=== Work order ===
The records below must be transcribed precisely and in full.

--- START ---

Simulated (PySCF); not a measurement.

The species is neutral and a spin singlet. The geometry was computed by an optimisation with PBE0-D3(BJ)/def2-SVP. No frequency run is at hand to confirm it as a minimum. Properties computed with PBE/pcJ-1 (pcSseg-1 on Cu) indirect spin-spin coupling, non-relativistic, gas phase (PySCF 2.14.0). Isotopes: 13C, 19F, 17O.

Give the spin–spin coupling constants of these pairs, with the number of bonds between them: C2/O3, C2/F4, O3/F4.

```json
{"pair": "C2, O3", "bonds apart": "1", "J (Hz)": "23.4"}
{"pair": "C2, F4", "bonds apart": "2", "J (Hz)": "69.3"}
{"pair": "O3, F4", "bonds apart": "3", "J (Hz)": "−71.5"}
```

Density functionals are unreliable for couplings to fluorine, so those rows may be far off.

--- END ---

=== Written response ===
Simulated (PySCF); not a measurement.

The species is neutral and a spin singlet. The geometry was computed by an optimisation with PBE0-D3(BJ)/def2-SVP. No frequency run is at hand to confirm it as a minimum. Properties computed with PBE/pcJ-1 (pcSseg-1 on Cu) indirect spin-spin coupling, non-relativistic, gas phase (PySCF 2.14.0). Isotopes: 13C, 19F, 17O.

Give the spin–spin coupling constants of these pairs, with the number of bonds between them: C2/O3, C2/F4, O3/F4.

```json
{"pair": "C2, O3", "bonds apart": "1", "J (Hz)": "23.4"}
{"pair": "C2, F4", "bonds apart": "2", "J (Hz)": "69.3"}
{"pair": "O3, F4", "bonds apart": "3", "J (Hz)": "−71.5"}
```

Density functionals are unreliable for couplings to fluorine, so those rows may be far off.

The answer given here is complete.